● TASK ITEM: Please print the data shown below without any alteration.

------ RECORDED DATA

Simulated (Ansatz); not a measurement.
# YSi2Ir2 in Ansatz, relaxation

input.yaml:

------------

● TASK RESULT:
Simulated (Ansatz); not a measurement.
# YSi2Ir2 in Ansatz, relaxation

input.yaml:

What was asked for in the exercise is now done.